Supplied information —
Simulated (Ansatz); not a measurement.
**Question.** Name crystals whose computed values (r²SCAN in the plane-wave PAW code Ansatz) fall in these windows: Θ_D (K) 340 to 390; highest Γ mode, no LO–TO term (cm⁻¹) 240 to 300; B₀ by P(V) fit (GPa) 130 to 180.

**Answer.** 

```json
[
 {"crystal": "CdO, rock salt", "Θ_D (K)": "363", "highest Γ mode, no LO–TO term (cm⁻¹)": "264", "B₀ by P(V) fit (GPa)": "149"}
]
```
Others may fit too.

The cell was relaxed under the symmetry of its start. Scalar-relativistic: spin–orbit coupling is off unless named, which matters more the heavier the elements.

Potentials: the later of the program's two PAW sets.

Work order —
The first line of the entries above and every line after it, up to and including the line with "The cell was", should be set down exactly.

Written solution —
Simulated (Ansatz); not a measurement.
**Question.** Name crystals whose computed values (r²SCAN in the plane-wave PAW code Ansatz) fall in these windows: Θ_D (K) 340 to 390; highest Γ mode, no LO–TO term (cm⁻¹) 240 to 300; B₀ by P(V) fit (GPa) 130 to 180.

**Answer.** 

```json
[
 {"crystal": "CdO, rock salt", "Θ_D (K)": "363", "highest Γ mode, no LO–TO term (cm⁻¹)": "264", "B₀ by P(V) fit (GPa)": "149"}
]
```
Others may fit too.

The cell was relaxed under the symmetry of its start. Scalar-relativistic: spin–orbit coupling is off unless named, which matters more the heavier the elements.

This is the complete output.